> ASSIGNMENT
Extract each record and reproduce it exactly.

> STUDY MATERIAL
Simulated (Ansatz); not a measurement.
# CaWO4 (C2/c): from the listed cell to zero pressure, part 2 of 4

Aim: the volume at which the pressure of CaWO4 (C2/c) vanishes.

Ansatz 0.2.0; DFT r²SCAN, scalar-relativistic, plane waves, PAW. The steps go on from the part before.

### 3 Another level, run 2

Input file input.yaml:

> EXERCISE RESULT
Simulated (Ansatz); not a measurement.
# CaWO4 (C2/c): from the listed cell to zero pressure, part 2 of 4

Aim: the volume at which the pressure of CaWO4 (C2/c) vanishes.

Ansatz 0.2.0; DFT r²SCAN, scalar-relativistic, plane waves, PAW. The steps go on from the part before.

### 3 Another level, run 2

Input file input.yaml:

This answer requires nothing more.